═════ Source material

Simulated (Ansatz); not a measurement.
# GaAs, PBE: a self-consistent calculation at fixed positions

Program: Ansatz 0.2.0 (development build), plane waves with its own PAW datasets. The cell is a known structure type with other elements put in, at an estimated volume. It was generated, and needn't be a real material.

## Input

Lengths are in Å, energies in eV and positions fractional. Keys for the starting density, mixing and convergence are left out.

══════════

Exercise
Retype the listing above, exactly and in full.

Answer space
Simulated (Ansatz); not a measurement.
# GaAs, PBE: a self-consistent calculation at fixed positions

Program: Ansatz 0.2.0 (development build), plane waves with its own PAW datasets. The cell is a known structure type with other elements put in, at an estimated volume. It was generated, and needn't be a real material.

## Input

Lengths are in Å, energies in eV and positions fractional. Keys for the starting density, mixing and convergence are left out.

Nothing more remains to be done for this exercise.